# INPUT DATA
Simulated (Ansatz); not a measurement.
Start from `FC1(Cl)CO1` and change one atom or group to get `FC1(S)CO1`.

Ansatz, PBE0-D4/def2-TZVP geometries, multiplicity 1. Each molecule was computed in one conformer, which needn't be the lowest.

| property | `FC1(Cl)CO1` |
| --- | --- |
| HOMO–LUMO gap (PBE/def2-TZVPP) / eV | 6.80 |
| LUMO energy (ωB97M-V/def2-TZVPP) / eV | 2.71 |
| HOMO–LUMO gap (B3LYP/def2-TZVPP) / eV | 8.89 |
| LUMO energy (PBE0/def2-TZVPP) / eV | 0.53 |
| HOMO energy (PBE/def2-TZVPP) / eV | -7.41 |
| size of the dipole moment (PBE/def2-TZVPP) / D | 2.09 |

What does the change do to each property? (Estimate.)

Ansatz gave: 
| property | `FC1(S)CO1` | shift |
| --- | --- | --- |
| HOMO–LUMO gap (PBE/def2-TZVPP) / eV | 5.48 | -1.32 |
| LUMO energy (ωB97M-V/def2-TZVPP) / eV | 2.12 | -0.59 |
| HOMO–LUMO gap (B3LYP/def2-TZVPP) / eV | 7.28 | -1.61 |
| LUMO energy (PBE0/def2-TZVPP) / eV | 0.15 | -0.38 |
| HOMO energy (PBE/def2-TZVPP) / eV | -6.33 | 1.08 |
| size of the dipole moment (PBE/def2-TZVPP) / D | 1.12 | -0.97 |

# WORK ITEM
Retype the listing exactly, in full.

# YOUR SOLUTION
Simulated (Ansatz); not a measurement.
Start from `FC1(Cl)CO1` and change one atom or group to get `FC1(S)CO1`.

Ansatz, PBE0-D4/def2-TZVP geometries, multiplicity 1. Each molecule was computed in one conformer, which needn't be the lowest.

| property | `FC1(Cl)CO1` |
| --- | --- |
| HOMO–LUMO gap (PBE/def2-TZVPP) / eV | 6.80 |
| LUMO energy (ωB97M-V/def2-TZVPP) / eV | 2.71 |
| HOMO–LUMO gap (B3LYP/def2-TZVPP) / eV | 8.89 |
| LUMO energy (PBE0/def2-TZVPP) / eV | 0.53 |
| HOMO energy (PBE/def2-TZVPP) / eV | -7.41 |
| size of the dipole moment (PBE/def2-TZVPP) / D | 2.09 |

What does the change do to each property? (Estimate.)

Ansatz gave: 
| property | `FC1(S)CO1` | shift |
| --- | --- | --- |
| HOMO–LUMO gap (PBE/def2-TZVPP) / eV | 5.48 | -1.32 |
| LUMO energy (ωB97M-V/def2-TZVPP) / eV | 2.12 | -0.59 |
| HOMO–LUMO gap (B3LYP/def2-TZVPP) / eV | 7.28 | -1.61 |
| LUMO energy (PBE0/def2-TZVPP) / eV | 0.15 | -0.38 |
| HOMO energy (PBE/def2-TZVPP) / eV | -6.33 | 1.08 |
| size of the dipole moment (PBE/def2-TZVPP) / D | 1.12 | -0.97 |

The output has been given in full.